**ASSIGNED TASK:** Find the line with "-4.5 | ? | 63.4 |" and the line with "Cost: about 6.1" in the entries below; output exactly those two lines, every line between them, and no others.

◆ ◆ ◆ ◆ ◆ ◆ ◆

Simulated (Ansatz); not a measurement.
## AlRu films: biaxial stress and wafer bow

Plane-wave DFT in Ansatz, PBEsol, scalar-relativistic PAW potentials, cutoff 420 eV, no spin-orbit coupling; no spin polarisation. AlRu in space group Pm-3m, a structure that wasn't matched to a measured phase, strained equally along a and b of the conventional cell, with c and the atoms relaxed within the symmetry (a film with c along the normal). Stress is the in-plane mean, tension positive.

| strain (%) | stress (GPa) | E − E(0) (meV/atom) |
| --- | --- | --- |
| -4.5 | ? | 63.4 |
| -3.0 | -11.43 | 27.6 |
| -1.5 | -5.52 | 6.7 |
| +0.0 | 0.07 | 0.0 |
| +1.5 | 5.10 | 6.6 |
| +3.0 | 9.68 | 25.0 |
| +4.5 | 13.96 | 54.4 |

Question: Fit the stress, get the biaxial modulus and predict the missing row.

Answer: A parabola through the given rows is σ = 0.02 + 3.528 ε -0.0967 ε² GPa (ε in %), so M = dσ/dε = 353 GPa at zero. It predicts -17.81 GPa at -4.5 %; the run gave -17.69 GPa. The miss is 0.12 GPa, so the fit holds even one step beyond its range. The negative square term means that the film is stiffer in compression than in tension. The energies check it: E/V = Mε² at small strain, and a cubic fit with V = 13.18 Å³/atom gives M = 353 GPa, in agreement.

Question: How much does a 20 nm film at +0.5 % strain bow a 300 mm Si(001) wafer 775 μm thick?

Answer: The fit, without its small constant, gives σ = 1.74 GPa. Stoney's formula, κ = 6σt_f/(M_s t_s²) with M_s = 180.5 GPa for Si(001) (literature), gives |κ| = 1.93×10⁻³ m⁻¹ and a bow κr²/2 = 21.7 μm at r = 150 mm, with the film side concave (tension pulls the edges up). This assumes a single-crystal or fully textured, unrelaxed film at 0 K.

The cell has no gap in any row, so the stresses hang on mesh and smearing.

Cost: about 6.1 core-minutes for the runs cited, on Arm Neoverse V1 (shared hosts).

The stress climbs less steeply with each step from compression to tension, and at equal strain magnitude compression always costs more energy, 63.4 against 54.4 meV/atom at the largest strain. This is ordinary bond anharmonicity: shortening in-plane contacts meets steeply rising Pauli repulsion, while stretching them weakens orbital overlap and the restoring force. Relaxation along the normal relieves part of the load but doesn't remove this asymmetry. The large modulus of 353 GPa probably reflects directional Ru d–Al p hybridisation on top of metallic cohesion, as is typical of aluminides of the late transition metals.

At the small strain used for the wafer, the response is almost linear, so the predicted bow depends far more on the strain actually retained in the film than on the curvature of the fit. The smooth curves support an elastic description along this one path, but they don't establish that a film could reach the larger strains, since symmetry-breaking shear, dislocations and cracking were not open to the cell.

◆ ◆ ◆ ◆ ◆ ◆ ◆

**EXERCISE RESULT:**
| -4.5 | ? | 63.4 |
| -3.0 | -11.43 | 27.6 |
| -1.5 | -5.52 | 6.7 |
| +0.0 | 0.07 | 0.0 |
| +1.5 | 5.10 | 6.6 |
| +3.0 | 9.68 | 25.0 |
| +4.5 | 13.96 | 54.4 |

Question: Fit the stress, get the biaxial modulus and predict the missing row.

Answer: A parabola through the given rows is σ = 0.02 + 3.528 ε -0.0967 ε² GPa (ε in %), so M = dσ/dε = 353 GPa at zero. It predicts -17.81 GPa at -4.5 %; the run gave -17.69 GPa. The miss is 0.12 GPa, so the fit holds even one step beyond its range. The negative square term means that the film is stiffer in compression than in tension. The energies check it: E/V = Mε² at small strain, and a cubic fit with V = 13.18 Å³/atom gives M = 353 GPa, in agreement.

Question: How much does a 20 nm film at +0.5 % strain bow a 300 mm Si(001) wafer 775 μm thick?

Answer: The fit, without its small constant, gives σ = 1.74 GPa. Stoney's formula, κ = 6σt_f/(M_s t_s²) with M_s = 180.5 GPa for Si(001) (literature), gives |κ| = 1.93×10⁻³ m⁻¹ and a bow κr²/2 = 21.7 μm at r = 150 mm, with the film side concave (tension pulls the edges up). This assumes a single-crystal or fully textured, unrelaxed film at 0 K.

The cell has no gap in any row, so the stresses hang on mesh and smearing.

Cost: about 6.1 core-minutes for the runs cited, on Arm Neoverse V1 (shared hosts).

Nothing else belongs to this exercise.